(Work instruction): Write out every record in full, keeping each character exactly as it is.

(Extracted information):
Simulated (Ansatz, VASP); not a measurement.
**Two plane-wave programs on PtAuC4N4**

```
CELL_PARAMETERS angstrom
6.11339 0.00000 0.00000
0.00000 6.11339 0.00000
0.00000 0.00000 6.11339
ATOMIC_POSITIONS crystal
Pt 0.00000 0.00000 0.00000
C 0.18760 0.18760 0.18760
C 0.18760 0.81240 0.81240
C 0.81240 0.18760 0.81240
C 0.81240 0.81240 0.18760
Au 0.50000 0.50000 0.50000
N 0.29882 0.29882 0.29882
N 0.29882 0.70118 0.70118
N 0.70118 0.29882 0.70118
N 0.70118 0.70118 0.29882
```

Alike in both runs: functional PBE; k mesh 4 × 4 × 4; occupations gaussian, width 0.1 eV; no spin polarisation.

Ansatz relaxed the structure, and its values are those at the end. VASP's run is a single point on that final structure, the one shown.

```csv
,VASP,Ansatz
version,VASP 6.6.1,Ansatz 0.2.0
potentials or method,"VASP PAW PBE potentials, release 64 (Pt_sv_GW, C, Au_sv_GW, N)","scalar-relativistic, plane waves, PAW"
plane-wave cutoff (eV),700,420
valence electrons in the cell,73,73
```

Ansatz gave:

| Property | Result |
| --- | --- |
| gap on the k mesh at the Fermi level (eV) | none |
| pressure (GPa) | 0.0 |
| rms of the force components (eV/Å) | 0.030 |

(Task output):
Simulated (Ansatz, VASP); not a measurement.
**Two plane-wave programs on PtAuC4N4**

```
CELL_PARAMETERS angstrom
6.11339 0.00000 0.00000
0.00000 6.11339 0.00000
0.00000 0.00000 6.11339
ATOMIC_POSITIONS crystal
Pt 0.00000 0.00000 0.00000
C 0.18760 0.18760 0.18760
C 0.18760 0.81240 0.81240
C 0.81240 0.18760 0.81240
C 0.81240 0.81240 0.18760
Au 0.50000 0.50000 0.50000
N 0.29882 0.29882 0.29882
N 0.29882 0.70118 0.70118
N 0.70118 0.29882 0.70118
N 0.70118 0.70118 0.29882
```

Alike in both runs: functional PBE; k mesh 4 × 4 × 4; occupations gaussian, width 0.1 eV; no spin polarisation.

Ansatz relaxed the structure, and its values are those at the end. VASP's run is a single point on that final structure, the one shown.

```csv
,VASP,Ansatz
version,VASP 6.6.1,Ansatz 0.2.0
potentials or method,"VASP PAW PBE potentials, release 64 (Pt_sv_GW, C, Au_sv_GW, N)","scalar-relativistic, plane waves, PAW"
plane-wave cutoff (eV),700,420
valence electrons in the cell,73,73
```

Ansatz gave:

| Property | Result |
| --- | --- |
| gap on the k mesh at the Fermi level (eV) | none |
| pressure (GPa) | 0.0 |
| rms of the force components (eV/Å) | 0.030 |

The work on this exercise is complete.